─── GIVEN RECORDS
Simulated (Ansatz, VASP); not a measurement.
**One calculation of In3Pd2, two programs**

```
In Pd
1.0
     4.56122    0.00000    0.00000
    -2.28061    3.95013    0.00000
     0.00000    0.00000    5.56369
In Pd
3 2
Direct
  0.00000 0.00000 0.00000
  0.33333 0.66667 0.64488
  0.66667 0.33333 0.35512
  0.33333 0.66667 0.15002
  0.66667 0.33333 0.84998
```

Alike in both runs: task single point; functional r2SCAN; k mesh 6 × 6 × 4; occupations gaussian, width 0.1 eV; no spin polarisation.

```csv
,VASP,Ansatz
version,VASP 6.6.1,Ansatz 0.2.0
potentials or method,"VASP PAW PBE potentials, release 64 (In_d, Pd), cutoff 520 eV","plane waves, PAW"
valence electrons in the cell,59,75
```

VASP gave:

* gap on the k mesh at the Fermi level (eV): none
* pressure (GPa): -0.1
──────

TASK ITEM — Without leaving anything out, retype the material exactly.

PROBLEM SOLUTION —
Simulated (Ansatz, VASP); not a measurement.
**One calculation of In3Pd2, two programs**

```
In Pd
1.0
     4.56122    0.00000    0.00000
    -2.28061    3.95013    0.00000
     0.00000    0.00000    5.56369
In Pd
3 2
Direct
  0.00000 0.00000 0.00000
  0.33333 0.66667 0.64488
  0.66667 0.33333 0.35512
  0.33333 0.66667 0.15002
  0.66667 0.33333 0.84998
```

Alike in both runs: task single point; functional r2SCAN; k mesh 6 × 6 × 4; occupations gaussian, width 0.1 eV; no spin polarisation.

```csv
,VASP,Ansatz
version,VASP 6.6.1,Ansatz 0.2.0
potentials or method,"VASP PAW PBE potentials, release 64 (In_d, Pd), cutoff 520 eV","plane waves, PAW"
valence electrons in the cell,59,75
```

VASP gave:

* gap on the k mesh at the Fermi level (eV): none
* pressure (GPa): -0.1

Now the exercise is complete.